> TASK ITEM
Line by line, return the data exactly as shown.

══════════════════════════════

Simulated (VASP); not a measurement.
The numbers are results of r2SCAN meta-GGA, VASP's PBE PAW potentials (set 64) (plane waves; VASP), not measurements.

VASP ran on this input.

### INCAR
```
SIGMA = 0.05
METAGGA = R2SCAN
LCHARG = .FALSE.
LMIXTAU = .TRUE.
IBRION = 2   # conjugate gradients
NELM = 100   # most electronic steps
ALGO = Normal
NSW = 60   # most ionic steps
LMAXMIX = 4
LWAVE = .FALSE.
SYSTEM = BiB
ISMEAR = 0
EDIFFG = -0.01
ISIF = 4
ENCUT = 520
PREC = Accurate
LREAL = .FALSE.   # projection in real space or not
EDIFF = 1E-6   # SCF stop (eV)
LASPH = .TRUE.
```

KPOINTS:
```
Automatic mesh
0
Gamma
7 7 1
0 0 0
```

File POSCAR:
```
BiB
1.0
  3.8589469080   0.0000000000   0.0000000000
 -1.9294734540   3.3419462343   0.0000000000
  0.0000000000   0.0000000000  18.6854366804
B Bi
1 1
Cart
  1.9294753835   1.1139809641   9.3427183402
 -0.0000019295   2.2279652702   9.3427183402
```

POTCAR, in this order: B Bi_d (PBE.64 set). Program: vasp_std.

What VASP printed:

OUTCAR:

══════════════════════════════

> WRITTEN SOLUTION
Simulated (VASP); not a measurement.
The numbers are results of r2SCAN meta-GGA, VASP's PBE PAW potentials (set 64) (plane waves; VASP), not measurements.

VASP ran on this input.

### INCAR
```
SIGMA = 0.05
METAGGA = R2SCAN
LCHARG = .FALSE.
LMIXTAU = .TRUE.
IBRION = 2   # conjugate gradients
NELM = 100   # most electronic steps
ALGO = Normal
NSW = 60   # most ionic steps
LMAXMIX = 4
LWAVE = .FALSE.
SYSTEM = BiB
ISMEAR = 0
EDIFFG = -0.01
ISIF = 4
ENCUT = 520
PREC = Accurate
LREAL = .FALSE.   # projection in real space or not
EDIFF = 1E-6   # SCF stop (eV)
LASPH = .TRUE.
```

KPOINTS:
```
Automatic mesh
0
Gamma
7 7 1
0 0 0
```

File POSCAR:
```
BiB
1.0
  3.8589469080   0.0000000000   0.0000000000
 -1.9294734540   3.3419462343   0.0000000000
  0.0000000000   0.0000000000  18.6854366804
B Bi
1 1
Cart
  1.9294753835   1.1139809641   9.3427183402
 -0.0000019295   2.2279652702   9.3427183402
```

POTCAR, in this order: B Bi_d (PBE.64 set). Program: vasp_std.

What VASP printed:

OUTCAR:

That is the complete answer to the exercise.